## WORK INSTRUCTION
Retype each record shown below, leaving every character as it is.

________________

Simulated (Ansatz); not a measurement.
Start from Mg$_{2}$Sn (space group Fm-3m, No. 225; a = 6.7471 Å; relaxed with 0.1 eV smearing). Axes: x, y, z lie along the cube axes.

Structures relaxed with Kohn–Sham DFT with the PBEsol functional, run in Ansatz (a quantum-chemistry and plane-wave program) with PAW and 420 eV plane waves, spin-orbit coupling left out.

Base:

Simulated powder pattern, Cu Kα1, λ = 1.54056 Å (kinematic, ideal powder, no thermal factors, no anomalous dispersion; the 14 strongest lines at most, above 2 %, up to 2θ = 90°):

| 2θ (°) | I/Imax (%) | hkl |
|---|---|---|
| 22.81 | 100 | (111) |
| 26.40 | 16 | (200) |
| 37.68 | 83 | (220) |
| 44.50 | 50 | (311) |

________________

## WRITTEN SOLUTION
Simulated (Ansatz); not a measurement.
Start from Mg$_{2}$Sn (space group Fm-3m, No. 225; a = 6.7471 Å; relaxed with 0.1 eV smearing). Axes: x, y, z lie along the cube axes.

Structures relaxed with Kohn–Sham DFT with the PBEsol functional, run in Ansatz (a quantum-chemistry and plane-wave program) with PAW and 420 eV plane waves, spin-orbit coupling left out.

Base:

Simulated powder pattern, Cu Kα1, λ = 1.54056 Å (kinematic, ideal powder, no thermal factors, no anomalous dispersion; the 14 strongest lines at most, above 2 %, up to 2θ = 90°):

| 2θ (°) | I/Imax (%) | hkl |
|---|---|---|
| 22.81 | 100 | (111) |
| 26.40 | 16 | (200) |
| 37.68 | 83 | (220) |
| 44.50 | 50 | (311) |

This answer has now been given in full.